*WORK ITEM:*
Write out exactly the lines of the material below, beginning at the top and ending at the line that contains "The structure derives".

*MATERIAL PROVIDED:*
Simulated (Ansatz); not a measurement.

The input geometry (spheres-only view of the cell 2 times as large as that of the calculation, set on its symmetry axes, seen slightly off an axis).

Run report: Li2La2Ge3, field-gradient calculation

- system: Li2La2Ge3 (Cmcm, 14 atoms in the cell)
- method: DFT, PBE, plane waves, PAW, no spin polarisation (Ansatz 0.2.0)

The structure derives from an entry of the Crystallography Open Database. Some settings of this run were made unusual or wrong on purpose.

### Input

*EXERCISE SOLUTION:*
Simulated (Ansatz); not a measurement.

The input geometry (spheres-only view of the cell 2 times as large as that of the calculation, set on its symmetry axes, seen slightly off an axis).

Run report: Li2La2Ge3, field-gradient calculation

- system: Li2La2Ge3 (Cmcm, 14 atoms in the cell)
- method: DFT, PBE, plane waves, PAW, no spin polarisation (Ansatz 0.2.0)

The structure derives from an entry of the Crystallography Open Database. Some settings of this run were made unusual or wrong on purpose.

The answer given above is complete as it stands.